━━━━━━━━━━━━━━━━━━━━
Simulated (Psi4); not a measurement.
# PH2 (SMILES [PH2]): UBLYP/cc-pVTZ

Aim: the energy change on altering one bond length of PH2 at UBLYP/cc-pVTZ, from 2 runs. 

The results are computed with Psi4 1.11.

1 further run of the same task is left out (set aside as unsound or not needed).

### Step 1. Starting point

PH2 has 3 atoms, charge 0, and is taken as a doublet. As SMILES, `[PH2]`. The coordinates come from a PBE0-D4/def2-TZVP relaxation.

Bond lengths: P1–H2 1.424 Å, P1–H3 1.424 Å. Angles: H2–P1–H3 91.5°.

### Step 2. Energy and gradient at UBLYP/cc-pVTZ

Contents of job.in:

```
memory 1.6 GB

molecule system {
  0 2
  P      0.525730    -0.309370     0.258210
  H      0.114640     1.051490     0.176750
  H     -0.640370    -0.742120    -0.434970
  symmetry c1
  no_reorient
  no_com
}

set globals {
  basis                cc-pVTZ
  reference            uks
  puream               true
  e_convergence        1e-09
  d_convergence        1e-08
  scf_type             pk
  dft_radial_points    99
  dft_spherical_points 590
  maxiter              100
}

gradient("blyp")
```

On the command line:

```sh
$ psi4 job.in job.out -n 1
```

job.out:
━━━━━━━━━━━━━━━━━━━━

→ Required action: Send back exactly, with nothing added, the lines from the first line of the material above through the line holding "### Step 1. Starting point"; both ends are included.

→ Written response:
Simulated (Psi4); not a measurement.
# PH2 (SMILES [PH2]): UBLYP/cc-pVTZ

Aim: the energy change on altering one bond length of PH2 at UBLYP/cc-pVTZ, from 2 runs. 

The results are computed with Psi4 1.11.

1 further run of the same task is left out (set aside as unsound or not needed).

### Step 1. Starting point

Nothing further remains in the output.